* Task item
Every record listed below should be copied exactly.

* Input data
━━━━━━━━━━
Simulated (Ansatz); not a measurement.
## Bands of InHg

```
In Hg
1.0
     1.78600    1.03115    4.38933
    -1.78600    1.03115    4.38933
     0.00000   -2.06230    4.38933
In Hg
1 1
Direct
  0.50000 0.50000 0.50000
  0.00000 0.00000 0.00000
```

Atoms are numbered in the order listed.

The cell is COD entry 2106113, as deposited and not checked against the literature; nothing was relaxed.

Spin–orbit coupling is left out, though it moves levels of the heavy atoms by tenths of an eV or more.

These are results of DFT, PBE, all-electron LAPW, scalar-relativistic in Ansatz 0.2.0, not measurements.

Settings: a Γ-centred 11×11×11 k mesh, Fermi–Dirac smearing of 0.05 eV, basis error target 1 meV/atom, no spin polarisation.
━━━━━━━━━━

* Answer space
Simulated (Ansatz); not a measurement.
## Bands of InHg

```
In Hg
1.0
     1.78600    1.03115    4.38933
    -1.78600    1.03115    4.38933
     0.00000   -2.06230    4.38933
In Hg
1 1
Direct
  0.50000 0.50000 0.50000
  0.00000 0.00000 0.00000
```

Atoms are numbered in the order listed.

The cell is COD entry 2106113, as deposited and not checked against the literature; nothing was relaxed.

Spin–orbit coupling is left out, though it moves levels of the heavy atoms by tenths of an eV or more.

These are results of DFT, PBE, all-electron LAPW, scalar-relativistic in Ansatz 0.2.0, not measurements.

Settings: a Γ-centred 11×11×11 k mesh, Fermi–Dirac smearing of 0.05 eV, basis error target 1 meV/atom, no spin polarisation.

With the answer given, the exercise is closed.